▸ **Task item**: Every record must be retyped exactly as it reads.

▸ **Extracted records**:
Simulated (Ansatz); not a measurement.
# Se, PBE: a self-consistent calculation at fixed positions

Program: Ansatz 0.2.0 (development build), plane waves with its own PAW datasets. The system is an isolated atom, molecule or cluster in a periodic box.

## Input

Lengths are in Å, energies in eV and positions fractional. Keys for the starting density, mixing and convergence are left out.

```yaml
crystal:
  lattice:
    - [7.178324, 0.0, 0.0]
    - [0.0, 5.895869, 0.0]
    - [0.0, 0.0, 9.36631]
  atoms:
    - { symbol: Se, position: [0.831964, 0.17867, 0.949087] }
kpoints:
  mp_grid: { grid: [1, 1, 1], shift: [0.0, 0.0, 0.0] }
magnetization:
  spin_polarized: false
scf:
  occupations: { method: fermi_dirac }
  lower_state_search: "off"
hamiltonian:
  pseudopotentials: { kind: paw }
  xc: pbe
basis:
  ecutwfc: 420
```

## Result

▸ **Response box**:
Simulated (Ansatz); not a measurement.
# Se, PBE: a self-consistent calculation at fixed positions

Program: Ansatz 0.2.0 (development build), plane waves with its own PAW datasets. The system is an isolated atom, molecule or cluster in a periodic box.

## Input

Lengths are in Å, energies in eV and positions fractional. Keys for the starting density, mixing and convergence are left out.

```yaml
crystal:
  lattice:
    - [7.178324, 0.0, 0.0]
    - [0.0, 5.895869, 0.0]
    - [0.0, 0.0, 9.36631]
  atoms:
    - { symbol: Se, position: [0.831964, 0.17867, 0.949087] }
kpoints:
  mp_grid: { grid: [1, 1, 1], shift: [0.0, 0.0, 0.0] }
magnetization:
  spin_polarized: false
scf:
  occupations: { method: fermi_dirac }
  lower_state_search: "off"
hamiltonian:
  pseudopotentials: { kind: paw }
  xc: pbe
basis:
  ecutwfc: 420
```

## Result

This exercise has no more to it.